**ACTION ITEM:**
Beginning at the top of the material, repeat each line exactly, and stop once the line with "Ansatz (a first-principles" has been written.

BEGIN STUDY MATERIAL

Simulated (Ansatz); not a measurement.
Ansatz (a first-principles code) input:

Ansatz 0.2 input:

END STUDY MATERIAL

**RESPONSE:**
Simulated (Ansatz); not a measurement.
Ansatz (a first-principles code) input:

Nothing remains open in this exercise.